Exercise:
Restate the records below word for word, leaving nothing out.

##### Recorded information

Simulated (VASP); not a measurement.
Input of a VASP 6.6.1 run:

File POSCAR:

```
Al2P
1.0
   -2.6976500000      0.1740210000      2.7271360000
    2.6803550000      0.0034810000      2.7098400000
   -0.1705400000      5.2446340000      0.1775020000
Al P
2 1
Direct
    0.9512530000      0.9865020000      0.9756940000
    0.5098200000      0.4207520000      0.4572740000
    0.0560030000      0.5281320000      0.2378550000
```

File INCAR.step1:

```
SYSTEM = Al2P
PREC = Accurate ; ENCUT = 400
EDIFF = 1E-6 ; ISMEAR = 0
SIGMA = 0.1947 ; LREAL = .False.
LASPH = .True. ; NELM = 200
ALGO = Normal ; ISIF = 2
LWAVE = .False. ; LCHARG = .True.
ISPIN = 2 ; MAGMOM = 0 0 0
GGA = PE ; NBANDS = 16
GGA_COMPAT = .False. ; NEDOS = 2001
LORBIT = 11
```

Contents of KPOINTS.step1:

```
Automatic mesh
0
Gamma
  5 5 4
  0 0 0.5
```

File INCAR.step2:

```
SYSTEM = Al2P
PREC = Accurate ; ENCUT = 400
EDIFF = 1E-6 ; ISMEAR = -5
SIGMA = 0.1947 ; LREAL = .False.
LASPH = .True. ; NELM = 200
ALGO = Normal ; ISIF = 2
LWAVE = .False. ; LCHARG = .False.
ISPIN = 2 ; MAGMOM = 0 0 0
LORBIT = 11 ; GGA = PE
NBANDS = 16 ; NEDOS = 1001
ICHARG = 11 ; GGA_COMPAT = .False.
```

##########

Reply:
Simulated (VASP); not a measurement.
Input of a VASP 6.6.1 run:

File POSCAR:

```
Al2P
1.0
   -2.6976500000      0.1740210000      2.7271360000
    2.6803550000      0.0034810000      2.7098400000
   -0.1705400000      5.2446340000      0.1775020000
Al P
2 1
Direct
    0.9512530000      0.9865020000      0.9756940000
    0.5098200000      0.4207520000      0.4572740000
    0.0560030000      0.5281320000      0.2378550000
```

File INCAR.step1:

```
SYSTEM = Al2P
PREC = Accurate ; ENCUT = 400
EDIFF = 1E-6 ; ISMEAR = 0
SIGMA = 0.1947 ; LREAL = .False.
LASPH = .True. ; NELM = 200
ALGO = Normal ; ISIF = 2
LWAVE = .False. ; LCHARG = .True.
ISPIN = 2 ; MAGMOM = 0 0 0
GGA = PE ; NBANDS = 16
GGA_COMPAT = .False. ; NEDOS = 2001
LORBIT = 11
```

Contents of KPOINTS.step1:

```
Automatic mesh
0
Gamma
  5 5 4
  0 0 0.5
```

File INCAR.step2:

```
SYSTEM = Al2P
PREC = Accurate ; ENCUT = 400
EDIFF = 1E-6 ; ISMEAR = -5
SIGMA = 0.1947 ; LREAL = .False.
LASPH = .True. ; NELM = 200
ALGO = Normal ; ISIF = 2
LWAVE = .False. ; LCHARG = .False.
ISPIN = 2 ; MAGMOM = 0 0 0
LORBIT = 11 ; GGA = PE
NBANDS = 16 ; NEDOS = 1001
ICHARG = 11 ; GGA_COMPAT = .False.
```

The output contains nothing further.